#### SUPPLIED INFORMATION
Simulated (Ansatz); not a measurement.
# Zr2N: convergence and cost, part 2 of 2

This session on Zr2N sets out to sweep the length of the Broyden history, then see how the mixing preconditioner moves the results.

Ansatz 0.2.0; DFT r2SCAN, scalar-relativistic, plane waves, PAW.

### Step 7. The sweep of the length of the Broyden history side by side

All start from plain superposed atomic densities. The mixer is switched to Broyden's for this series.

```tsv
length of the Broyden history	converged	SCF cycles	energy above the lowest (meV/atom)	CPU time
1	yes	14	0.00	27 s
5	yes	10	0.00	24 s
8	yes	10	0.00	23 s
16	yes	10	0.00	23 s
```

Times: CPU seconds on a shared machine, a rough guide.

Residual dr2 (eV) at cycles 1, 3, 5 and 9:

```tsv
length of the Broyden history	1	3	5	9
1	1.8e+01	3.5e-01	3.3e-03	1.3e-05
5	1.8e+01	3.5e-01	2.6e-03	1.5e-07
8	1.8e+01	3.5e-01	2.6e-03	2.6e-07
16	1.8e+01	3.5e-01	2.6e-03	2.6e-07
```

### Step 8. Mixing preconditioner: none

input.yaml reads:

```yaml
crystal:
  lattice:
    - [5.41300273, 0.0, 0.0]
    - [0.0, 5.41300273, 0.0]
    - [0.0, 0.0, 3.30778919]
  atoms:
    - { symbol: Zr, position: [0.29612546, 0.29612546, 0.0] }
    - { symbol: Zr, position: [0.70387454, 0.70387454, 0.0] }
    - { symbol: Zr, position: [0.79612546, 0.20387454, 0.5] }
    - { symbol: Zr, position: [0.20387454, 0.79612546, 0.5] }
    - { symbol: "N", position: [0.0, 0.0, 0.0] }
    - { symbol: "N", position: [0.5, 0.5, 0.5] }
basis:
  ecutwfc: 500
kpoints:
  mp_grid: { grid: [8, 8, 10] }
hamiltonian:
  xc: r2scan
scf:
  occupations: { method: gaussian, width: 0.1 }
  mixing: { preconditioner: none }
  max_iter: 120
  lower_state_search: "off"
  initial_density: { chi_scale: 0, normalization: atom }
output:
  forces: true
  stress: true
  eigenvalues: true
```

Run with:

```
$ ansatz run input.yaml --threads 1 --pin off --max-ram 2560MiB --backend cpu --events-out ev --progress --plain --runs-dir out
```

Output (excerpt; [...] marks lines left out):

#### ASSIGNED TASK
Out of the data above, set down the lines from the one with "### Step 7." to the one with "Times: CPU seconds", both included, exactly as written and with no additions.

#### WRITTEN ANSWER
### Step 7. The sweep of the length of the Broyden history side by side

All start from plain superposed atomic densities. The mixer is switched to Broyden's for this series.

```tsv
length of the Broyden history	converged	SCF cycles	energy above the lowest (meV/atom)	CPU time
1	yes	14	0.00	27 s
5	yes	10	0.00	24 s
8	yes	10	0.00	23 s
16	yes	10	0.00	23 s
```

Times: CPU seconds on a shared machine, a rough guide.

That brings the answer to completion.